________________________________________
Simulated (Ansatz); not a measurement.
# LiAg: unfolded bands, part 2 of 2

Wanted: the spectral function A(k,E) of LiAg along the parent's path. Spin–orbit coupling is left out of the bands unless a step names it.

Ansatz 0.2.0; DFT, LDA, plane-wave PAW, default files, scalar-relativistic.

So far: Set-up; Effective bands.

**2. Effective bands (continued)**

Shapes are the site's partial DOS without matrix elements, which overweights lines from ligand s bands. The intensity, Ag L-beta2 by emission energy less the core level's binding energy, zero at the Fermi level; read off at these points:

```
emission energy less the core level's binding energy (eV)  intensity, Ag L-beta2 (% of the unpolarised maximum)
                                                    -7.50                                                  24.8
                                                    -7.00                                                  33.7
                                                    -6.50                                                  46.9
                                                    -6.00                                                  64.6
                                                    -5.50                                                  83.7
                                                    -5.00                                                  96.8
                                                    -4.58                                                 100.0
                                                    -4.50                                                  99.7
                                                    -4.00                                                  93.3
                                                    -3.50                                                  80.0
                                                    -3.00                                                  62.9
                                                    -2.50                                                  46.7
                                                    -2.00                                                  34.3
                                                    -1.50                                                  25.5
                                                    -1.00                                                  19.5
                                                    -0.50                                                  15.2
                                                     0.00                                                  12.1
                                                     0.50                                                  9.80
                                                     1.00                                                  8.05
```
________________________________________

Assigned task:
Please reproduce the data as it was given, with every line exact.

Your solution:
Simulated (Ansatz); not a measurement.
# LiAg: unfolded bands, part 2 of 2

Wanted: the spectral function A(k,E) of LiAg along the parent's path. Spin–orbit coupling is left out of the bands unless a step names it.

Ansatz 0.2.0; DFT, LDA, plane-wave PAW, default files, scalar-relativistic.

So far: Set-up; Effective bands.

**2. Effective bands (continued)**

Shapes are the site's partial DOS without matrix elements, which overweights lines from ligand s bands. The intensity, Ag L-beta2 by emission energy less the core level's binding energy, zero at the Fermi level; read off at these points:

```
emission energy less the core level's binding energy (eV)  intensity, Ag L-beta2 (% of the unpolarised maximum)
                                                    -7.50                                                  24.8
                                                    -7.00                                                  33.7
                                                    -6.50                                                  46.9
                                                    -6.00                                                  64.6
                                                    -5.50                                                  83.7
                                                    -5.00                                                  96.8
                                                    -4.58                                                 100.0
                                                    -4.50                                                  99.7
                                                    -4.00                                                  93.3
                                                    -3.50                                                  80.0
                                                    -3.00                                                  62.9
                                                    -2.50                                                  46.7
                                                    -2.00                                                  34.3
                                                    -1.50                                                  25.5
                                                    -1.00                                                  19.5
                                                    -0.50                                                  15.2
                                                     0.00                                                  12.1
                                                     0.50                                                  9.80
                                                     1.00                                                  8.05
```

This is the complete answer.